REQUIREMENT: With every line kept intact, print the entries that appear below.

-------------------------

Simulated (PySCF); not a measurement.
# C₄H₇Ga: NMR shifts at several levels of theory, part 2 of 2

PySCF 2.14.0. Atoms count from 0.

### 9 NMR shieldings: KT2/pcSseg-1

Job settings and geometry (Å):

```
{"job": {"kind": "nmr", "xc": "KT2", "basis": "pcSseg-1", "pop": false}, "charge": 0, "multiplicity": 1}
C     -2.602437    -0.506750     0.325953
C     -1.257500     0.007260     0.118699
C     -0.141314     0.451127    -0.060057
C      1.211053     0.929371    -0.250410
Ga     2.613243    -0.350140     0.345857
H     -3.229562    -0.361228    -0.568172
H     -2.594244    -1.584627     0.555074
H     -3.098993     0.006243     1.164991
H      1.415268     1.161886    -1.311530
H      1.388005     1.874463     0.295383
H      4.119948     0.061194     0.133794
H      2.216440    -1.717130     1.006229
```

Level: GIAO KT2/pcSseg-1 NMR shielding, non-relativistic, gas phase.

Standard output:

-------------------------

SOLUTION:
Simulated (PySCF); not a measurement.
# C₄H₇Ga: NMR shifts at several levels of theory, part 2 of 2

PySCF 2.14.0. Atoms count from 0.

### 9 NMR shieldings: KT2/pcSseg-1

Job settings and geometry (Å):

```
{"job": {"kind": "nmr", "xc": "KT2", "basis": "pcSseg-1", "pop": false}, "charge": 0, "multiplicity": 1}
C     -2.602437    -0.506750     0.325953
C     -1.257500     0.007260     0.118699
C     -0.141314     0.451127    -0.060057
C      1.211053     0.929371    -0.250410
Ga     2.613243    -0.350140     0.345857
H     -3.229562    -0.361228    -0.568172
H     -2.594244    -1.584627     0.555074
H     -3.098993     0.006243     1.164991
H      1.415268     1.161886    -1.311530
H      1.388005     1.874463     0.295383
H      4.119948     0.061194     0.133794
H      2.216440    -1.717130     1.006229
```

Level: GIAO KT2/pcSseg-1 NMR shielding, non-relativistic, gas phase.

Standard output:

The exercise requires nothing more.